**Data provided**
========================
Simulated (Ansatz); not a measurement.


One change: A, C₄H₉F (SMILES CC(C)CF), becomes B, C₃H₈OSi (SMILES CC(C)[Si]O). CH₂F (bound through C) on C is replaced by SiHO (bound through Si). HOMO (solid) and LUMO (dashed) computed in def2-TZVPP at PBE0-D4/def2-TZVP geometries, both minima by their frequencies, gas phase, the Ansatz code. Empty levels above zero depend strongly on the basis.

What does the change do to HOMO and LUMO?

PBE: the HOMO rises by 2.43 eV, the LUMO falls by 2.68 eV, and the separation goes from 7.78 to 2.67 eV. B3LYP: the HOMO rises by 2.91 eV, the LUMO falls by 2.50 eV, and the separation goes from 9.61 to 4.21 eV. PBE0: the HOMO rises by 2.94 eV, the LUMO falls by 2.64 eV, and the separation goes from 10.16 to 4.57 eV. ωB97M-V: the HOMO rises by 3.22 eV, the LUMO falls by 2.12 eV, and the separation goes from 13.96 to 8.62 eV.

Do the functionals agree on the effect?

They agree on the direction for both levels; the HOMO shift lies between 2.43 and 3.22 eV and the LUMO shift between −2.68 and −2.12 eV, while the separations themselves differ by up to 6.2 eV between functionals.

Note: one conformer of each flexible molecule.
========================

**Work order**
Give again, unchanged, the lines running from the top of the material above through the line that has "They agree on", and nothing more.

**Reply**
Simulated (Ansatz); not a measurement.


One change: A, C₄H₉F (SMILES CC(C)CF), becomes B, C₃H₈OSi (SMILES CC(C)[Si]O). CH₂F (bound through C) on C is replaced by SiHO (bound through Si). HOMO (solid) and LUMO (dashed) computed in def2-TZVPP at PBE0-D4/def2-TZVP geometries, both minima by their frequencies, gas phase, the Ansatz code. Empty levels above zero depend strongly on the basis.

What does the change do to HOMO and LUMO?

PBE: the HOMO rises by 2.43 eV, the LUMO falls by 2.68 eV, and the separation goes from 7.78 to 2.67 eV. B3LYP: the HOMO rises by 2.91 eV, the LUMO falls by 2.50 eV, and the separation goes from 9.61 to 4.21 eV. PBE0: the HOMO rises by 2.94 eV, the LUMO falls by 2.64 eV, and the separation goes from 10.16 to 4.57 eV. ωB97M-V: the HOMO rises by 3.22 eV, the LUMO falls by 2.12 eV, and the separation goes from 13.96 to 8.62 eV.

Do the functionals agree on the effect?

They agree on the direction for both levels; the HOMO shift lies between 2.43 and 3.22 eV and the LUMO shift between −2.68 and −2.12 eV, while the separations themselves differ by up to 6.2 eV between functionals.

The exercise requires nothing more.